+-------+
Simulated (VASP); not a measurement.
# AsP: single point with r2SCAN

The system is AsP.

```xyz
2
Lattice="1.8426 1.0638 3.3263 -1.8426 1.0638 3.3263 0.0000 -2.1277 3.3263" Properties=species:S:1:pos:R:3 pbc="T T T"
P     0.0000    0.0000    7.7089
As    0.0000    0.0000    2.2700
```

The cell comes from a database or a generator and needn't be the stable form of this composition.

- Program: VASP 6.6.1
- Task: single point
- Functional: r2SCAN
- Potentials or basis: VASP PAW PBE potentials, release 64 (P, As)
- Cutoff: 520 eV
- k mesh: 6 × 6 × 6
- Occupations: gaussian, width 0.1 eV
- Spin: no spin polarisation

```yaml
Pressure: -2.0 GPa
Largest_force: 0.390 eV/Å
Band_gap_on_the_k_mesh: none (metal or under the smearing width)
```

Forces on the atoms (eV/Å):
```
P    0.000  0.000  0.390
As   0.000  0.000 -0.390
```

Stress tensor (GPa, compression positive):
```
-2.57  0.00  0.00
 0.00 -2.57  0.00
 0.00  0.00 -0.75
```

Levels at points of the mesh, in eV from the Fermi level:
+-------+

Begin at the top of the listing above and set down each line exactly. Stop after the line that contains "- Cutoff: 520 eV".

Simulated (VASP); not a measurement.
# AsP: single point with r2SCAN

The system is AsP.

```xyz
2
Lattice="1.8426 1.0638 3.3263 -1.8426 1.0638 3.3263 0.0000 -2.1277 3.3263" Properties=species:S:1:pos:R:3 pbc="T T T"
P     0.0000    0.0000    7.7089
As    0.0000    0.0000    2.2700
```

The cell comes from a database or a generator and needn't be the stable form of this composition.

- Program: VASP 6.6.1
- Task: single point
- Functional: r2SCAN
- Potentials or basis: VASP PAW PBE potentials, release 64 (P, As)
- Cutoff: 520 eV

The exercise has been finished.